Entries shown:
☆ ☆ ☆ ☆

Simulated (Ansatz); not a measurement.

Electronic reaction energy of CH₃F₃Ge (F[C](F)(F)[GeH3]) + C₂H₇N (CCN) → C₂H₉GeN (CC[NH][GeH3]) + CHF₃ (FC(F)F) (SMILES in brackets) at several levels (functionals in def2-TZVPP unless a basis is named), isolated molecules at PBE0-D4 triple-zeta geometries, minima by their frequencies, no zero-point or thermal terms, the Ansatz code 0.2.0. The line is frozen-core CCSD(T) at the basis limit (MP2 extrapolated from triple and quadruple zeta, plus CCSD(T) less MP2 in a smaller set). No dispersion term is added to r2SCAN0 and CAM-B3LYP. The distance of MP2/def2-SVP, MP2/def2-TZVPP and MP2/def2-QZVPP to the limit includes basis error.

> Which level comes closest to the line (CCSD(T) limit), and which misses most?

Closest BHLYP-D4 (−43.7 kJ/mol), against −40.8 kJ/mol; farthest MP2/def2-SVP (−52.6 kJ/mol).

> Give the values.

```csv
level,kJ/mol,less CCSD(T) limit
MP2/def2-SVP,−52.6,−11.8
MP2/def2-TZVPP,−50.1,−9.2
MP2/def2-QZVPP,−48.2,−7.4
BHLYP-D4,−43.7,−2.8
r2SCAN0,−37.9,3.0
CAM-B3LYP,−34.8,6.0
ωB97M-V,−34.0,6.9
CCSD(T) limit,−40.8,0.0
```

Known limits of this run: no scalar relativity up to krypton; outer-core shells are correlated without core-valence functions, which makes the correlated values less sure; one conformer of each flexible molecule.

☆ ☆ ☆ ☆

Activity: Reproduce the records above exactly, from the first line to the line that holds "Electronic reaction energy", inclusive, and omit everything after it.

Exercise solution:
Simulated (Ansatz); not a measurement.

Electronic reaction energy of CH₃F₃Ge (F[C](F)(F)[GeH3]) + C₂H₇N (CCN) → C₂H₉GeN (CC[NH][GeH3]) + CHF₃ (FC(F)F) (SMILES in brackets) at several levels (functionals in def2-TZVPP unless a basis is named), isolated molecules at PBE0-D4 triple-zeta geometries, minima by their frequencies, no zero-point or thermal terms, the Ansatz code 0.2.0. The line is frozen-core CCSD(T) at the basis limit (MP2 extrapolated from triple and quadruple zeta, plus CCSD(T) less MP2 in a smaller set). No dispersion term is added to r2SCAN0 and CAM-B3LYP. The distance of MP2/def2-SVP, MP2/def2-TZVPP and MP2/def2-QZVPP to the limit includes basis error.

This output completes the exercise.